START EXTRACTED ENTRIES

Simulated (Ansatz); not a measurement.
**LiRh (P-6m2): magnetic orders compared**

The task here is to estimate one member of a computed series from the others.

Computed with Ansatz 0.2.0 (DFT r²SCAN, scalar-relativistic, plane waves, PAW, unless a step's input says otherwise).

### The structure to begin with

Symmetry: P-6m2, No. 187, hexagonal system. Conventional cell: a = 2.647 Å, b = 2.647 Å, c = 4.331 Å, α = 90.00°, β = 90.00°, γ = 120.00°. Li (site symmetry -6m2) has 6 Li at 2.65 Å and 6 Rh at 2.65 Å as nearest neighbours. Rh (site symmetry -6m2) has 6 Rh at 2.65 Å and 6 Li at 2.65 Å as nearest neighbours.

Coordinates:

END EXTRACTED ENTRIES

* **WORK INSTRUCTION**
Transcribe all of the data above, character for character.

* **EXERCISE RESPONSE**
Simulated (Ansatz); not a measurement.
**LiRh (P-6m2): magnetic orders compared**

The task here is to estimate one member of a computed series from the others.

Computed with Ansatz 0.2.0 (DFT r²SCAN, scalar-relativistic, plane waves, PAW, unless a step's input says otherwise).

### The structure to begin with

Symmetry: P-6m2, No. 187, hexagonal system. Conventional cell: a = 2.647 Å, b = 2.647 Å, c = 4.331 Å, α = 90.00°, β = 90.00°, γ = 120.00°. Li (site symmetry -6m2) has 6 Li at 2.65 Å and 6 Rh at 2.65 Å as nearest neighbours. Rh (site symmetry -6m2) has 6 Rh at 2.65 Å and 6 Li at 2.65 Å as nearest neighbours.

Coordinates:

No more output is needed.